▸ **EXTRACTED RECORDS**
━━━━━━━━

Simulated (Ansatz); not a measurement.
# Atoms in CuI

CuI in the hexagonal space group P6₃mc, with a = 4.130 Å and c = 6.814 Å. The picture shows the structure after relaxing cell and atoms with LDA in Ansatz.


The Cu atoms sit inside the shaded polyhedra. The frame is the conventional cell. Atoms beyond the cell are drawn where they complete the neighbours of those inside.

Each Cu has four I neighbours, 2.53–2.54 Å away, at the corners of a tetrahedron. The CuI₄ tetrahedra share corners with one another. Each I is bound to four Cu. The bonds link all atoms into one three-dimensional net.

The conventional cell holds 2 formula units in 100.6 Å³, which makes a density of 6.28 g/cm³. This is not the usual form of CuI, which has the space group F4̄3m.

━━━━━━━━

▸ **ASSIGNED TASK**
From the opening line of the data above through the line holding "Each Cu has", give every line again exactly as it stands.

▸ **RESULT**
Simulated (Ansatz); not a measurement.
# Atoms in CuI

CuI in the hexagonal space group P6₃mc, with a = 4.130 Å and c = 6.814 Å. The picture shows the structure after relaxing cell and atoms with LDA in Ansatz.


The Cu atoms sit inside the shaded polyhedra. The frame is the conventional cell. Atoms beyond the cell are drawn where they complete the neighbours of those inside.

Each Cu has four I neighbours, 2.53–2.54 Å away, at the corners of a tetrahedron. The CuI₄ tetrahedra share corners with one another. Each I is bound to four Cu. The bonds link all atoms into one three-dimensional net.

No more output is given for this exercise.